→ **Work instruction**:
Some entries follow. Reproduce exactly the lines starting at the one with "# From contact" and stopping after the one with "The cell differs".

→ **Data under study**:
+++

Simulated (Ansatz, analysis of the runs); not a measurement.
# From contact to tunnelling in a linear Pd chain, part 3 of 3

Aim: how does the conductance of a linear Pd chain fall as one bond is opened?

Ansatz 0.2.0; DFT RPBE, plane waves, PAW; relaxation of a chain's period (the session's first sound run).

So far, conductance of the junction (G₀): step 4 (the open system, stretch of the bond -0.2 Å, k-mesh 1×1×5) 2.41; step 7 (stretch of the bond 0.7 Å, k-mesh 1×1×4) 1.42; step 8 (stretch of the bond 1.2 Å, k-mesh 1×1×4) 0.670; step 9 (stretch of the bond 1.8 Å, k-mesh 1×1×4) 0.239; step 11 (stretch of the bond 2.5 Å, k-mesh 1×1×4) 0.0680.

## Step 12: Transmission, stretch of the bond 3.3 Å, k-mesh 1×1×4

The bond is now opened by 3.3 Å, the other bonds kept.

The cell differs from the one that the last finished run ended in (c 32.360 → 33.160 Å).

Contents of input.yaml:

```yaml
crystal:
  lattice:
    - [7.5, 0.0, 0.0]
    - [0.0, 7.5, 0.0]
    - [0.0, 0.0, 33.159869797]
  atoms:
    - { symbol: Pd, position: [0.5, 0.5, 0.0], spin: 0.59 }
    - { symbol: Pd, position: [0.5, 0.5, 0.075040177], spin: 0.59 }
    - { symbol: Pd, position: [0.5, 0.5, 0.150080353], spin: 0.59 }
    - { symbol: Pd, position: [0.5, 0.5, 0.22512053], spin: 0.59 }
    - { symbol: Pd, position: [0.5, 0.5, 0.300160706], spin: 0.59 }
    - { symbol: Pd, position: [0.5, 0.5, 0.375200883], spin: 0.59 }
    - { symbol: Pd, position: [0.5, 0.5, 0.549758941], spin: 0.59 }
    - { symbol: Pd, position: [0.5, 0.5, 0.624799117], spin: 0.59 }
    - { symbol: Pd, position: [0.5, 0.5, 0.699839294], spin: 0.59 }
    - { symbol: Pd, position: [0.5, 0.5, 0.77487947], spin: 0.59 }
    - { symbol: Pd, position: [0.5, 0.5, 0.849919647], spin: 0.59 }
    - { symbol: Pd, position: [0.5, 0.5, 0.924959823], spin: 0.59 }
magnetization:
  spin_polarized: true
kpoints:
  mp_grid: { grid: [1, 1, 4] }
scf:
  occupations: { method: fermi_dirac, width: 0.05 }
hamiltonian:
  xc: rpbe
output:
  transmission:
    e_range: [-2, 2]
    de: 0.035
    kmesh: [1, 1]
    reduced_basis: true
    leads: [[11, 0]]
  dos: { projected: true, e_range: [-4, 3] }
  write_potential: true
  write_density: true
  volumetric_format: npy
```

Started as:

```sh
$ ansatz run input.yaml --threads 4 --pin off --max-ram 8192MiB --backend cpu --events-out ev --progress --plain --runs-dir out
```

+++

→ **Exercise result**:
# From contact to tunnelling in a linear Pd chain, part 3 of 3

Aim: how does the conductance of a linear Pd chain fall as one bond is opened?

Ansatz 0.2.0; DFT RPBE, plane waves, PAW; relaxation of a chain's period (the session's first sound run).

So far, conductance of the junction (G₀): step 4 (the open system, stretch of the bond -0.2 Å, k-mesh 1×1×5) 2.41; step 7 (stretch of the bond 0.7 Å, k-mesh 1×1×4) 1.42; step 8 (stretch of the bond 1.2 Å, k-mesh 1×1×4) 0.670; step 9 (stretch of the bond 1.8 Å, k-mesh 1×1×4) 0.239; step 11 (stretch of the bond 2.5 Å, k-mesh 1×1×4) 0.0680.

## Step 12: Transmission, stretch of the bond 3.3 Å, k-mesh 1×1×4

The bond is now opened by 3.3 Å, the other bonds kept.

The cell differs from the one that the last finished run ended in (c 32.360 → 33.160 Å).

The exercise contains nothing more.